- _ASSIGNMENT_:
Word for word, restate the lines from the start of the data down to the line with "A: The slab", both included.

======== DATA SHOWN

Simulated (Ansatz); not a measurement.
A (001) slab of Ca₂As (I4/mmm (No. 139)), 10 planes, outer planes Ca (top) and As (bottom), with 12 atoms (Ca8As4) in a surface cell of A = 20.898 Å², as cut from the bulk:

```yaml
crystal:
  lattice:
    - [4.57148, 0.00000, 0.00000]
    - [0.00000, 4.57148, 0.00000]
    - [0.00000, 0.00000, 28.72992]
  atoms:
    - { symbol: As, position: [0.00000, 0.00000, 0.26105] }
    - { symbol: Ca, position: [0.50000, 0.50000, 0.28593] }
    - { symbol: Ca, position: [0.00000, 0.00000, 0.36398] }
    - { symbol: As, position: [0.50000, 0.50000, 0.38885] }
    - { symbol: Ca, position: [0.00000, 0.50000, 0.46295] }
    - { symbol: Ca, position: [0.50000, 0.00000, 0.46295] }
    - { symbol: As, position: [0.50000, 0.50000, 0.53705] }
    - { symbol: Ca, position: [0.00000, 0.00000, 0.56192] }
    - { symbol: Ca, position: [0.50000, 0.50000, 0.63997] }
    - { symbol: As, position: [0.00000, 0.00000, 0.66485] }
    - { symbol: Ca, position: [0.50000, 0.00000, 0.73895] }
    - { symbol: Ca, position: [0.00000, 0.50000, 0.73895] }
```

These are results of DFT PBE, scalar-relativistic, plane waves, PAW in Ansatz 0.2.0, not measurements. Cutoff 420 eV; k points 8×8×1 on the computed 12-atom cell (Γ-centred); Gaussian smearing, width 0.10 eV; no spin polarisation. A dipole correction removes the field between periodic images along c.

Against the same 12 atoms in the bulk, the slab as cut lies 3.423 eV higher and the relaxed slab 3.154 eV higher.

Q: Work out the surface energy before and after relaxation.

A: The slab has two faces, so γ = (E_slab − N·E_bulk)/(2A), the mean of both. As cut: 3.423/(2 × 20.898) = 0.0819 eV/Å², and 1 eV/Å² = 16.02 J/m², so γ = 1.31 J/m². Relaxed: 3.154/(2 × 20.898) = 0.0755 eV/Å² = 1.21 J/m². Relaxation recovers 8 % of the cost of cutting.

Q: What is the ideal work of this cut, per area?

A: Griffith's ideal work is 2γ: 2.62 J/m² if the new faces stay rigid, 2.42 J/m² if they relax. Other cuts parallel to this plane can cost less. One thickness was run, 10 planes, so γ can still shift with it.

================

- _YOUR SOLUTION_:
Simulated (Ansatz); not a measurement.
A (001) slab of Ca₂As (I4/mmm (No. 139)), 10 planes, outer planes Ca (top) and As (bottom), with 12 atoms (Ca8As4) in a surface cell of A = 20.898 Å², as cut from the bulk:

```yaml
crystal:
  lattice:
    - [4.57148, 0.00000, 0.00000]
    - [0.00000, 4.57148, 0.00000]
    - [0.00000, 0.00000, 28.72992]
  atoms:
    - { symbol: As, position: [0.00000, 0.00000, 0.26105] }
    - { symbol: Ca, position: [0.50000, 0.50000, 0.28593] }
    - { symbol: Ca, position: [0.00000, 0.00000, 0.36398] }
    - { symbol: As, position: [0.50000, 0.50000, 0.38885] }
    - { symbol: Ca, position: [0.00000, 0.50000, 0.46295] }
    - { symbol: Ca, position: [0.50000, 0.00000, 0.46295] }
    - { symbol: As, position: [0.50000, 0.50000, 0.53705] }
    - { symbol: Ca, position: [0.00000, 0.00000, 0.56192] }
    - { symbol: Ca, position: [0.50000, 0.50000, 0.63997] }
    - { symbol: As, position: [0.00000, 0.00000, 0.66485] }
    - { symbol: Ca, position: [0.50000, 0.00000, 0.73895] }
    - { symbol: Ca, position: [0.00000, 0.50000, 0.73895] }
```

These are results of DFT PBE, scalar-relativistic, plane waves, PAW in Ansatz 0.2.0, not measurements. Cutoff 420 eV; k points 8×8×1 on the computed 12-atom cell (Γ-centred); Gaussian smearing, width 0.10 eV; no spin polarisation. A dipole correction removes the field between periodic images along c.

Against the same 12 atoms in the bulk, the slab as cut lies 3.423 eV higher and the relaxed slab 3.154 eV higher.

Q: Work out the surface energy before and after relaxation.

A: The slab has two faces, so γ = (E_slab − N·E_bulk)/(2A), the mean of both. As cut: 3.423/(2 × 20.898) = 0.0819 eV/Å², and 1 eV/Å² = 16.02 J/m², so γ = 1.31 J/m². Relaxed: 3.154/(2 × 20.898) = 0.0755 eV/Å² = 1.21 J/m². Relaxation recovers 8 % of the cost of cutting.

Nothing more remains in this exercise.